**Work instruction**
Print exactly those lines that run from the beginning of the data to the line bearing "Two forms of Te2Mo2Pt were relaxed alike.", inclusive.

**Supplied entries**
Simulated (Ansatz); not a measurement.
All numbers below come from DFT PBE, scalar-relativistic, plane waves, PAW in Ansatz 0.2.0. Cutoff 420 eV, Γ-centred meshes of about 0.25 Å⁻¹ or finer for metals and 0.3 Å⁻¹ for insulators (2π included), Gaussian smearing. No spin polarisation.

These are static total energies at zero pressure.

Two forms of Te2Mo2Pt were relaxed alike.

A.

**Written solution**
Simulated (Ansatz); not a measurement.
All numbers below come from DFT PBE, scalar-relativistic, plane waves, PAW in Ansatz 0.2.0. Cutoff 420 eV, Γ-centred meshes of about 0.25 Å⁻¹ or finer for metals and 0.3 Å⁻¹ for insulators (2π included), Gaussian smearing. No spin polarisation.

These are static total energies at zero pressure.

Two forms of Te2Mo2Pt were relaxed alike.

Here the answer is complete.